◆ Work instruction ◆
Output the following data exactly.

◆ Data under study ◆
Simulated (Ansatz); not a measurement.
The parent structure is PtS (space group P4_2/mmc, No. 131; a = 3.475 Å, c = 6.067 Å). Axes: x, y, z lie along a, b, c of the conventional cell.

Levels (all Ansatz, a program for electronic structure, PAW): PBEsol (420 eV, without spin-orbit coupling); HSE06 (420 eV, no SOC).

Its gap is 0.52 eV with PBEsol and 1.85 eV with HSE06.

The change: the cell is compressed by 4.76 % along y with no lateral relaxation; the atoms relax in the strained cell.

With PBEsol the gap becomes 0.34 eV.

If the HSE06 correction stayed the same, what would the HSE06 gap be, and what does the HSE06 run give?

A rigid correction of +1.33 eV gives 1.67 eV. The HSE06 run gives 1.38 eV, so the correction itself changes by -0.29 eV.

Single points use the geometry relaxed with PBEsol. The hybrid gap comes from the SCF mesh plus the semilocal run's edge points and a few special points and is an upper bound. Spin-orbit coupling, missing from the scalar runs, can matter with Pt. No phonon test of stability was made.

◆ Answer area ◆
Simulated (Ansatz); not a measurement.
The parent structure is PtS (space group P4_2/mmc, No. 131; a = 3.475 Å, c = 6.067 Å). Axes: x, y, z lie along a, b, c of the conventional cell.

Levels (all Ansatz, a program for electronic structure, PAW): PBEsol (420 eV, without spin-orbit coupling); HSE06 (420 eV, no SOC).

Its gap is 0.52 eV with PBEsol and 1.85 eV with HSE06.

The change: the cell is compressed by 4.76 % along y with no lateral relaxation; the atoms relax in the strained cell.

With PBEsol the gap becomes 0.34 eV.

If the HSE06 correction stayed the same, what would the HSE06 gap be, and what does the HSE06 run give?

A rigid correction of +1.33 eV gives 1.67 eV. The HSE06 run gives 1.38 eV, so the correction itself changes by -0.29 eV.

Single points use the geometry relaxed with PBEsol. The hybrid gap comes from the SCF mesh plus the semilocal run's edge points and a few special points and is an upper bound. Spin-orbit coupling, missing from the scalar runs, can matter with Pt. No phonon test of stability was made.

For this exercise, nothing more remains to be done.